» **WORK TASK**:
From the records below, set down exactly the lines starting with the line that contains "(B) 9.43e-5" and going on through the line that contains "(D) 0.00253". Nothing else is wanted.

» **RECORD SET**:
=== Section Start ===

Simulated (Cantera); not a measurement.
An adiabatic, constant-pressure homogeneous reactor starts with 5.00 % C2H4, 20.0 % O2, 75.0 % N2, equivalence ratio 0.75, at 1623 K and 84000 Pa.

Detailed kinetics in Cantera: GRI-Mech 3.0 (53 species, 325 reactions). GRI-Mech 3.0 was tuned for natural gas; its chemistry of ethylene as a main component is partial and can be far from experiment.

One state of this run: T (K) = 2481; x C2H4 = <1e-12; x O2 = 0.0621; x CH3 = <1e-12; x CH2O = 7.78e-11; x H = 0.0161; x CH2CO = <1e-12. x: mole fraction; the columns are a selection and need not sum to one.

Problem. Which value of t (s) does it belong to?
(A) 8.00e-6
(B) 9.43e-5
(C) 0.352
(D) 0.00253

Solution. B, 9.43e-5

=== Section End ===

» **YOUR RESPONSE**:
(B) 9.43e-5
(C) 0.352
(D) 0.00253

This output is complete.